Source material START

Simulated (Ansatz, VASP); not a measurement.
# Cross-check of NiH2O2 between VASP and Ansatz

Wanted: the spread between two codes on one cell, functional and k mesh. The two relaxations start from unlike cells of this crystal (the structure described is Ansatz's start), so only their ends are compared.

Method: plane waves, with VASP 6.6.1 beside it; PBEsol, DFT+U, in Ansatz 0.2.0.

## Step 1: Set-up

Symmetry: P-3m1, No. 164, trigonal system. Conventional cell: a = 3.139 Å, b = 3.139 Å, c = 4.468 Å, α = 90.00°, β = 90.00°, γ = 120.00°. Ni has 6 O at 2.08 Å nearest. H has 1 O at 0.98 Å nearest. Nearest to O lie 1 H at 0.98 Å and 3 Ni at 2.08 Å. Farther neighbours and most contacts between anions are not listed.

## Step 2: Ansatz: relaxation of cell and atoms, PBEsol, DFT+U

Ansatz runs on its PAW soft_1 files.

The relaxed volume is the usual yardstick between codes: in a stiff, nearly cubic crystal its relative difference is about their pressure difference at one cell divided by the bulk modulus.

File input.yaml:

Source material END

Every entry is to be restated word for word, with nothing dropped.

Simulated (Ansatz, VASP); not a measurement.
# Cross-check of NiH2O2 between VASP and Ansatz

Wanted: the spread between two codes on one cell, functional and k mesh. The two relaxations start from unlike cells of this crystal (the structure described is Ansatz's start), so only their ends are compared.

Method: plane waves, with VASP 6.6.1 beside it; PBEsol, DFT+U, in Ansatz 0.2.0.

## Step 1: Set-up

Symmetry: P-3m1, No. 164, trigonal system. Conventional cell: a = 3.139 Å, b = 3.139 Å, c = 4.468 Å, α = 90.00°, β = 90.00°, γ = 120.00°. Ni has 6 O at 2.08 Å nearest. H has 1 O at 0.98 Å nearest. Nearest to O lie 1 H at 0.98 Å and 3 Ni at 2.08 Å. Farther neighbours and most contacts between anions are not listed.

## Step 2: Ansatz: relaxation of cell and atoms, PBEsol, DFT+U

Ansatz runs on its PAW soft_1 files.

The relaxed volume is the usual yardstick between codes: in a stiff, nearly cubic crystal its relative difference is about their pressure difference at one cell divided by the bulk modulus.

File input.yaml:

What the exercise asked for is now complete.